**Assignment**
Range to reproduce from the entries below: the line with "2.2906 | -0.4640 |", the line with "-2.5943 | -0.0991 |", and every line in between. Give them exactly and give nothing else.

===== Dataset =====

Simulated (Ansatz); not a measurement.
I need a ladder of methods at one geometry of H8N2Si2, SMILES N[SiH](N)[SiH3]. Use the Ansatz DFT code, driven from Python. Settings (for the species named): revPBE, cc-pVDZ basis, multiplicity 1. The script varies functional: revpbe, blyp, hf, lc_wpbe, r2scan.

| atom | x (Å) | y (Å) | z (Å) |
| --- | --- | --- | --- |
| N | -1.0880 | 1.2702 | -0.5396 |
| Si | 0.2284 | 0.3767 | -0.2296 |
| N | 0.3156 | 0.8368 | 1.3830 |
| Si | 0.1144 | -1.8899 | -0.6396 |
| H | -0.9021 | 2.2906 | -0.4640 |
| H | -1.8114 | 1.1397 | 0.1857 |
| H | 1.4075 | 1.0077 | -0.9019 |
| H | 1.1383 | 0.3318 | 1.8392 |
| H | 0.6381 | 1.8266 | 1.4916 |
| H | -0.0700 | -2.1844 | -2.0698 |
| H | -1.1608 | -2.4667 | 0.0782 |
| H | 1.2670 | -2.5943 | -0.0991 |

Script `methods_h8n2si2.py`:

=====

**Written solution**
| H | -0.9021 | 2.2906 | -0.4640 |
| H | -1.8114 | 1.1397 | 0.1857 |
| H | 1.4075 | 1.0077 | -0.9019 |
| H | 1.1383 | 0.3318 | 1.8392 |
| H | 0.6381 | 1.8266 | 1.4916 |
| H | -0.0700 | -2.1844 | -2.0698 |
| H | -1.1608 | -2.4667 | 0.0782 |
| H | 1.2670 | -2.5943 | -0.0991 |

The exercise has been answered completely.